== Brief ==
Word for word, transcribe the records that follow.

== Provided information ==
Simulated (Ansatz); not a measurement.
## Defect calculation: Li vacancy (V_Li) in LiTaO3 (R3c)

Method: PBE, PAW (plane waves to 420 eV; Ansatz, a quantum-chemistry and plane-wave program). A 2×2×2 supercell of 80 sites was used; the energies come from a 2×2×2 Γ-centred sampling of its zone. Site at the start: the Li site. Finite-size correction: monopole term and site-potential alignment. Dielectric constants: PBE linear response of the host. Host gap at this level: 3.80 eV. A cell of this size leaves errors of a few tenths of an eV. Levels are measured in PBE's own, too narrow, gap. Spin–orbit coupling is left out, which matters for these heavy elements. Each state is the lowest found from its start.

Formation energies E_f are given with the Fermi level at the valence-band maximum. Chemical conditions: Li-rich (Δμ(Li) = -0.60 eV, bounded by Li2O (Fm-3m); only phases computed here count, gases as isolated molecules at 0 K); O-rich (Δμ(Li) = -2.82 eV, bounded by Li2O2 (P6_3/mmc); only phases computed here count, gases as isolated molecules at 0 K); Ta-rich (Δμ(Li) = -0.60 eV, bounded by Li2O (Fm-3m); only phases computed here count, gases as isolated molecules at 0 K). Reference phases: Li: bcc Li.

== Exercise solution ==
Simulated (Ansatz); not a measurement.
## Defect calculation: Li vacancy (V_Li) in LiTaO3 (R3c)

Method: PBE, PAW (plane waves to 420 eV; Ansatz, a quantum-chemistry and plane-wave program). A 2×2×2 supercell of 80 sites was used; the energies come from a 2×2×2 Γ-centred sampling of its zone. Site at the start: the Li site. Finite-size correction: monopole term and site-potential alignment. Dielectric constants: PBE linear response of the host. Host gap at this level: 3.80 eV. A cell of this size leaves errors of a few tenths of an eV. Levels are measured in PBE's own, too narrow, gap. Spin–orbit coupling is left out, which matters for these heavy elements. Each state is the lowest found from its start.

Formation energies E_f are given with the Fermi level at the valence-band maximum. Chemical conditions: Li-rich (Δμ(Li) = -0.60 eV, bounded by Li2O (Fm-3m); only phases computed here count, gases as isolated molecules at 0 K); O-rich (Δμ(Li) = -2.82 eV, bounded by Li2O2 (P6_3/mmc); only phases computed here count, gases as isolated molecules at 0 K); Ta-rich (Δμ(Li) = -0.60 eV, bounded by Li2O (Fm-3m); only phases computed here count, gases as isolated molecules at 0 K). Reference phases: Li: bcc Li.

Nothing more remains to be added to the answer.